Top of Extracted material

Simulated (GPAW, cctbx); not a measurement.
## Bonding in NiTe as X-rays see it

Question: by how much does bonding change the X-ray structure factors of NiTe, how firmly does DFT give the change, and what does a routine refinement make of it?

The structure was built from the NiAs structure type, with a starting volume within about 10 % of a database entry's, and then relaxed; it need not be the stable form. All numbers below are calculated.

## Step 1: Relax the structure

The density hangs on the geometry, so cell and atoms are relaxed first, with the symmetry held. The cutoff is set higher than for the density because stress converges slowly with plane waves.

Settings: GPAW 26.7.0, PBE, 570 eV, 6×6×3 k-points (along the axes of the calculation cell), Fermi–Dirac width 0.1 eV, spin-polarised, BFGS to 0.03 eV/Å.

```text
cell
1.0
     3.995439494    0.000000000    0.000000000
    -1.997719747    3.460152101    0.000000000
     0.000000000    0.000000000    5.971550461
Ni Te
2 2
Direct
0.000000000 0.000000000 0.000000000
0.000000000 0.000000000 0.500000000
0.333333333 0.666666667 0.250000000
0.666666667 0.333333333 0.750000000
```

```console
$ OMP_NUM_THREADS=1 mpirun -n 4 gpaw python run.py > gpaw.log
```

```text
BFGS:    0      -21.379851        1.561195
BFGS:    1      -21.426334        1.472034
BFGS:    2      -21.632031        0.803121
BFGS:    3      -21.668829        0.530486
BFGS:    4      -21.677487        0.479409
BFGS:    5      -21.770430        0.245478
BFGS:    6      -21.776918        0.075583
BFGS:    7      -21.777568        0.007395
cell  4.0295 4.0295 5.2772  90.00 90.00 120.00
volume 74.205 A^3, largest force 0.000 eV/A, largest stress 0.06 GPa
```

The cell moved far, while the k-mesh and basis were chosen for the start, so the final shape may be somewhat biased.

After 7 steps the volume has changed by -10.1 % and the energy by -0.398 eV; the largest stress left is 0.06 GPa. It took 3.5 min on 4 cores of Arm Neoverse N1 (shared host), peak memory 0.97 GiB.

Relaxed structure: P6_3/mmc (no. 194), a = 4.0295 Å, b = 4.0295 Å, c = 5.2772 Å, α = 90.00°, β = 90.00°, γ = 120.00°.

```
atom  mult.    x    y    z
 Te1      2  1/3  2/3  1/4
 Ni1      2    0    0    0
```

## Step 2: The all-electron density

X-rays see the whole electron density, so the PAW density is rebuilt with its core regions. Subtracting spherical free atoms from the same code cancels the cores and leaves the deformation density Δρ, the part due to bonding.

Bottom of Extracted material

**Work item**:
In the listing above, please copy exactly the lines from the first through the one that contains "## Step 2: The all-electron density", and no others.

**Answer area**:
Simulated (GPAW, cctbx); not a measurement.
## Bonding in NiTe as X-rays see it

Question: by how much does bonding change the X-ray structure factors of NiTe, how firmly does DFT give the change, and what does a routine refinement make of it?

The structure was built from the NiAs structure type, with a starting volume within about 10 % of a database entry's, and then relaxed; it need not be the stable form. All numbers below are calculated.

## Step 1: Relax the structure

The density hangs on the geometry, so cell and atoms are relaxed first, with the symmetry held. The cutoff is set higher than for the density because stress converges slowly with plane waves.

Settings: GPAW 26.7.0, PBE, 570 eV, 6×6×3 k-points (along the axes of the calculation cell), Fermi–Dirac width 0.1 eV, spin-polarised, BFGS to 0.03 eV/Å.

```text
cell
1.0
     3.995439494    0.000000000    0.000000000
    -1.997719747    3.460152101    0.000000000
     0.000000000    0.000000000    5.971550461
Ni Te
2 2
Direct
0.000000000 0.000000000 0.000000000
0.000000000 0.000000000 0.500000000
0.333333333 0.666666667 0.250000000
0.666666667 0.333333333 0.750000000
```

```console
$ OMP_NUM_THREADS=1 mpirun -n 4 gpaw python run.py > gpaw.log
```

```text
BFGS:    0      -21.379851        1.561195
BFGS:    1      -21.426334        1.472034
BFGS:    2      -21.632031        0.803121
BFGS:    3      -21.668829        0.530486
BFGS:    4      -21.677487        0.479409
BFGS:    5      -21.770430        0.245478
BFGS:    6      -21.776918        0.075583
BFGS:    7      -21.777568        0.007395
cell  4.0295 4.0295 5.2772  90.00 90.00 120.00
volume 74.205 A^3, largest force 0.000 eV/A, largest stress 0.06 GPa
```

The cell moved far, while the k-mesh and basis were chosen for the start, so the final shape may be somewhat biased.

After 7 steps the volume has changed by -10.1 % and the energy by -0.398 eV; the largest stress left is 0.06 GPa. It took 3.5 min on 4 cores of Arm Neoverse N1 (shared host), peak memory 0.97 GiB.

Relaxed structure: P6_3/mmc (no. 194), a = 4.0295 Å, b = 4.0295 Å, c = 5.2772 Å, α = 90.00°, β = 90.00°, γ = 120.00°.

```
atom  mult.    x    y    z
 Te1      2  1/3  2/3  1/4
 Ni1      2    0    0    0
```

## Step 2: The all-electron density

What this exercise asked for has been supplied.